Everything from the first line of the entries below through the line holding "Energy lowered by" must be printed exactly as written.

Top of Data under study
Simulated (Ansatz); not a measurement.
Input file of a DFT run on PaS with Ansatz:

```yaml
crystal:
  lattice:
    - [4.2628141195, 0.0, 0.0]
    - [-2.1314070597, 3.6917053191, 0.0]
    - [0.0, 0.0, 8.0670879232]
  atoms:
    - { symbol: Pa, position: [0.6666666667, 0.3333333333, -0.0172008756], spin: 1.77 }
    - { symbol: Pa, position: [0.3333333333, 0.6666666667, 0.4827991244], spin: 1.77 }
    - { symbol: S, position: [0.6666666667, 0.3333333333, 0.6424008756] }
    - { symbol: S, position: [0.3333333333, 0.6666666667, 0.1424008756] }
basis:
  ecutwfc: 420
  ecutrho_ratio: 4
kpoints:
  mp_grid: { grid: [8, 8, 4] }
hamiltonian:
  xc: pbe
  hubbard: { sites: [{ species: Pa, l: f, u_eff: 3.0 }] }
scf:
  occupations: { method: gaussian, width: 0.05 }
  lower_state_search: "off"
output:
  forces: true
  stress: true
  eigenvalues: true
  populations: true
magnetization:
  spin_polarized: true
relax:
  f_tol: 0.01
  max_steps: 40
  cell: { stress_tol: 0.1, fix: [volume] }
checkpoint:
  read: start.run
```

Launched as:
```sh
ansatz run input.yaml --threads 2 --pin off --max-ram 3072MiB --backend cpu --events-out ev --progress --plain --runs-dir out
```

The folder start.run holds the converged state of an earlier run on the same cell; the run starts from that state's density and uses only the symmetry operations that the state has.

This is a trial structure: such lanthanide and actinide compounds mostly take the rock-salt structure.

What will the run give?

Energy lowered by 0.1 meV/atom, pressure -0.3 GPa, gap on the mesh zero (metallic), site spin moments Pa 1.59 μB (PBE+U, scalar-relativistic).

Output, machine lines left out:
Bottom of Data under study

§ Problem solution
Simulated (Ansatz); not a measurement.
Input file of a DFT run on PaS with Ansatz:

```yaml
crystal:
  lattice:
    - [4.2628141195, 0.0, 0.0]
    - [-2.1314070597, 3.6917053191, 0.0]
    - [0.0, 0.0, 8.0670879232]
  atoms:
    - { symbol: Pa, position: [0.6666666667, 0.3333333333, -0.0172008756], spin: 1.77 }
    - { symbol: Pa, position: [0.3333333333, 0.6666666667, 0.4827991244], spin: 1.77 }
    - { symbol: S, position: [0.6666666667, 0.3333333333, 0.6424008756] }
    - { symbol: S, position: [0.3333333333, 0.6666666667, 0.1424008756] }
basis:
  ecutwfc: 420
  ecutrho_ratio: 4
kpoints:
  mp_grid: { grid: [8, 8, 4] }
hamiltonian:
  xc: pbe
  hubbard: { sites: [{ species: Pa, l: f, u_eff: 3.0 }] }
scf:
  occupations: { method: gaussian, width: 0.05 }
  lower_state_search: "off"
output:
  forces: true
  stress: true
  eigenvalues: true
  populations: true
magnetization:
  spin_polarized: true
relax:
  f_tol: 0.01
  max_steps: 40
  cell: { stress_tol: 0.1, fix: [volume] }
checkpoint:
  read: start.run
```

Launched as:
```sh
ansatz run input.yaml --threads 2 --pin off --max-ram 3072MiB --backend cpu --events-out ev --progress --plain --runs-dir out
```

The folder start.run holds the converged state of an earlier run on the same cell; the run starts from that state's density and uses only the symmetry operations that the state has.

This is a trial structure: such lanthanide and actinide compounds mostly take the rock-salt structure.

What will the run give?

Energy lowered by 0.1 meV/atom, pressure -0.3 GPa, gap on the mesh zero (metallic), site spin moments Pa 1.59 μB (PBE+U, scalar-relativistic).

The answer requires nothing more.